■ Activity
Write out the full listing again. Make no alterations.

■ Data shown
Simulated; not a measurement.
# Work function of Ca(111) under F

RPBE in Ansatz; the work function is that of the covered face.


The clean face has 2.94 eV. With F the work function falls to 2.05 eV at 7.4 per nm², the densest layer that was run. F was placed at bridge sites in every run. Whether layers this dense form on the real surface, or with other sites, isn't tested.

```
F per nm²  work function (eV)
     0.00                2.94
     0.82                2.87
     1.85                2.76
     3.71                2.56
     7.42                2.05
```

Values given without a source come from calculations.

■ Exercise solution
Simulated; not a measurement.
# Work function of Ca(111) under F

RPBE in Ansatz; the work function is that of the covered face.


The clean face has 2.94 eV. With F the work function falls to 2.05 eV at 7.4 per nm², the densest layer that was run. F was placed at bridge sites in every run. Whether layers this dense form on the real surface, or with other sites, isn't tested.

```
F per nm²  work function (eV)
     0.00                2.94
     0.82                2.87
     1.85                2.76
     3.71                2.56
     7.42                2.05
```

Values given without a source come from calculations.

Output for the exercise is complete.